-------

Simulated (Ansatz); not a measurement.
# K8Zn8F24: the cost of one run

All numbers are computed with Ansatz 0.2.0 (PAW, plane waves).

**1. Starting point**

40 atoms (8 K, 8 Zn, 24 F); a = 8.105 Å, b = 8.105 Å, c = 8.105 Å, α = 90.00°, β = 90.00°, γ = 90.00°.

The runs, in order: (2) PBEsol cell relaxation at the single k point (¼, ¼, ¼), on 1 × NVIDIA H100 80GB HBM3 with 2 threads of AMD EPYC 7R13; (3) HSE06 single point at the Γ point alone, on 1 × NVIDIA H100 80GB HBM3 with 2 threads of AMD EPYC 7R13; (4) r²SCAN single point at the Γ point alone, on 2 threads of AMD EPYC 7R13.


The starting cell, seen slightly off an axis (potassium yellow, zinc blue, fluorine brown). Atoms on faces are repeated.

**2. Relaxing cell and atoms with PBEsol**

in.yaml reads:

-------

*REQUIREMENT*
Using the records above, copy word for word the line with "40 atoms (8", the line with "The runs, in", and every line between them.

*TASK ANSWER*
40 atoms (8 K, 8 Zn, 24 F); a = 8.105 Å, b = 8.105 Å, c = 8.105 Å, α = 90.00°, β = 90.00°, γ = 90.00°.

The runs, in order: (2) PBEsol cell relaxation at the single k point (¼, ¼, ¼), on 1 × NVIDIA H100 80GB HBM3 with 2 threads of AMD EPYC 7R13; (3) HSE06 single point at the Γ point alone, on 1 × NVIDIA H100 80GB HBM3 with 2 threads of AMD EPYC 7R13; (4) r²SCAN single point at the Γ point alone, on 2 threads of AMD EPYC 7R13.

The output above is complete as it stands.